[SOURCE DATA]:
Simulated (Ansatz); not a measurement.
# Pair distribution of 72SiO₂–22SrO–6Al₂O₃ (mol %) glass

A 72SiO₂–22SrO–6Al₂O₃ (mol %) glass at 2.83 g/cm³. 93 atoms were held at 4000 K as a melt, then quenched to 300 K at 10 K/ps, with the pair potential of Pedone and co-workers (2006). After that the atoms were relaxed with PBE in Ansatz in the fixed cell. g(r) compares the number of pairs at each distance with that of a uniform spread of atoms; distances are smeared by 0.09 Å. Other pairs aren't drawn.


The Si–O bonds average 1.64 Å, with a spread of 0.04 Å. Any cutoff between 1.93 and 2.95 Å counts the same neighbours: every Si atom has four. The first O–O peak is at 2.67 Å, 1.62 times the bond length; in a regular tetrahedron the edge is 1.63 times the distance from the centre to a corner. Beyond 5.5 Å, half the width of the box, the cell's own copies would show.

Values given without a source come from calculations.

[ACTION ITEM]:
Up to and including the line that contains "The Si–O bonds", output the records above exactly, beginning with their first line.

[TASK RESPONSE]:
Simulated (Ansatz); not a measurement.
# Pair distribution of 72SiO₂–22SrO–6Al₂O₃ (mol %) glass

A 72SiO₂–22SrO–6Al₂O₃ (mol %) glass at 2.83 g/cm³. 93 atoms were held at 4000 K as a melt, then quenched to 300 K at 10 K/ps, with the pair potential of Pedone and co-workers (2006). After that the atoms were relaxed with PBE in Ansatz in the fixed cell. g(r) compares the number of pairs at each distance with that of a uniform spread of atoms; distances are smeared by 0.09 Å. Other pairs aren't drawn.


The Si–O bonds average 1.64 Å, with a spread of 0.04 Å. Any cutoff between 1.93 and 2.95 Å counts the same neighbours: every Si atom has four. The first O–O peak is at 2.67 Å, 1.62 times the bond length; in a regular tetrahedron the edge is 1.63 times the distance from the centre to a corner. Beyond 5.5 Å, half the width of the box, the cell's own copies would show.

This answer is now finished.